::::

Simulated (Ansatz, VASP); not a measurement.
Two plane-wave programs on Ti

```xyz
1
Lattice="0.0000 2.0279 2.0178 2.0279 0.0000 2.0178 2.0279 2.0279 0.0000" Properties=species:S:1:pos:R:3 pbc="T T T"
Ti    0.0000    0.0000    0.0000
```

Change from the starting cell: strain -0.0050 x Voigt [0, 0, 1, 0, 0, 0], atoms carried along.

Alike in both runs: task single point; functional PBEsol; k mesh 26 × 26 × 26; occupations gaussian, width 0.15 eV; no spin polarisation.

::::

§ **Work order**
Return the material in full, exactly as shown.

§ **Task answer**
Simulated (Ansatz, VASP); not a measurement.
Two plane-wave programs on Ti

```xyz
1
Lattice="0.0000 2.0279 2.0178 2.0279 0.0000 2.0178 2.0279 2.0279 0.0000" Properties=species:S:1:pos:R:3 pbc="T T T"
Ti    0.0000    0.0000    0.0000
```

Change from the starting cell: strain -0.0050 x Voigt [0, 0, 1, 0, 0, 0], atoms carried along.

Alike in both runs: task single point; functional PBEsol; k mesh 26 × 26 × 26; occupations gaussian, width 0.15 eV; no spin polarisation.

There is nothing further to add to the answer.